Records shown:
------------------------------------------------------------------------
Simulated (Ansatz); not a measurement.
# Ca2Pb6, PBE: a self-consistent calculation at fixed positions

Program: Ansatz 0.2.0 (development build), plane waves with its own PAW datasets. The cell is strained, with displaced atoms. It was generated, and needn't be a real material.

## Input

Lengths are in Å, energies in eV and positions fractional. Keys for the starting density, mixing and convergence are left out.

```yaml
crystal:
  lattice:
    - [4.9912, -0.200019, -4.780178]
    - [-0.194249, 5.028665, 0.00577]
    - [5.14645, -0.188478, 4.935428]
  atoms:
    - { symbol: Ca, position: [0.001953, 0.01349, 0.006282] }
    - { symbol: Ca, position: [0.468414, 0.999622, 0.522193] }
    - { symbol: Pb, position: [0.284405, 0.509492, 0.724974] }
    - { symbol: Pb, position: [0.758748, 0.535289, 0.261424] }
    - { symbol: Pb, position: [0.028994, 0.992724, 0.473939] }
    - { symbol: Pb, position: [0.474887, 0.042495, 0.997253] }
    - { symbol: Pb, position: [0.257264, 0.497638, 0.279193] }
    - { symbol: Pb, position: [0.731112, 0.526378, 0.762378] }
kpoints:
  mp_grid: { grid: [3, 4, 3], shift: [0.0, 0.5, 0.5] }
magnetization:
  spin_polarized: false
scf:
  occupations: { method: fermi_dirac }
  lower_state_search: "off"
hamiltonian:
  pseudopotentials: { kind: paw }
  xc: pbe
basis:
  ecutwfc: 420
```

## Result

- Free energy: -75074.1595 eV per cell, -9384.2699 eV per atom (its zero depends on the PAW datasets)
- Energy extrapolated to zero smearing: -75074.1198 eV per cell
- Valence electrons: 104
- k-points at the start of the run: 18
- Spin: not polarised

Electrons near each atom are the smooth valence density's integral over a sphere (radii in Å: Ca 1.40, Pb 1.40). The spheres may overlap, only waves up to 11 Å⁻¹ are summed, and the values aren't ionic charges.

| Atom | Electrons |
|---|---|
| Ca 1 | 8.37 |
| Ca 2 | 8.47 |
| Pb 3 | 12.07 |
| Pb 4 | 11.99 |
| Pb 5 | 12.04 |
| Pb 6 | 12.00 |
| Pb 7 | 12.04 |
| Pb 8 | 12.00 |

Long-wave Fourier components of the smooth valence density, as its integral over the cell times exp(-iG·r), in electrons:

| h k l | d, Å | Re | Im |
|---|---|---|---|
------------------------------------------------------------------------

Work task: Whatever else the listing above holds, retype exactly only the lines from the one containing "- k-points at the start of the run: 18" to the one containing "Å | Re | Im |", both ends kept.

Written reply:
- k-points at the start of the run: 18
- Spin: not polarised

Electrons near each atom are the smooth valence density's integral over a sphere (radii in Å: Ca 1.40, Pb 1.40). The spheres may overlap, only waves up to 11 Å⁻¹ are summed, and the values aren't ionic charges.

| Atom | Electrons |
|---|---|
| Ca 1 | 8.37 |
| Ca 2 | 8.47 |
| Pb 3 | 12.07 |
| Pb 4 | 11.99 |
| Pb 5 | 12.04 |
| Pb 6 | 12.00 |
| Pb 7 | 12.04 |
| Pb 8 | 12.00 |

Long-wave Fourier components of the smooth valence density, as its integral over the cell times exp(-iG·r), in electrons:

| h k l | d, Å | Re | Im |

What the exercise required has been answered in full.